• • • • • • •

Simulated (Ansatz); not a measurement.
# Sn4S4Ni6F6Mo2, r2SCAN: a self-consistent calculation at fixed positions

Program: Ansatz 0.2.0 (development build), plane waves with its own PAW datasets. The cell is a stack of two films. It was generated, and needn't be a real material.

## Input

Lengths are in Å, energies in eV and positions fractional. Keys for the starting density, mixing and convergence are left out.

• • • • • • •

__ASSIGNED TASK__
Given the listing above, print all of it word for word.

__WRITTEN SOLUTION__
Simulated (Ansatz); not a measurement.
# Sn4S4Ni6F6Mo2, r2SCAN: a self-consistent calculation at fixed positions

Program: Ansatz 0.2.0 (development build), plane waves with its own PAW datasets. The cell is a stack of two films. It was generated, and needn't be a real material.

## Input

Lengths are in Å, energies in eV and positions fractional. Keys for the starting density, mixing and convergence are left out.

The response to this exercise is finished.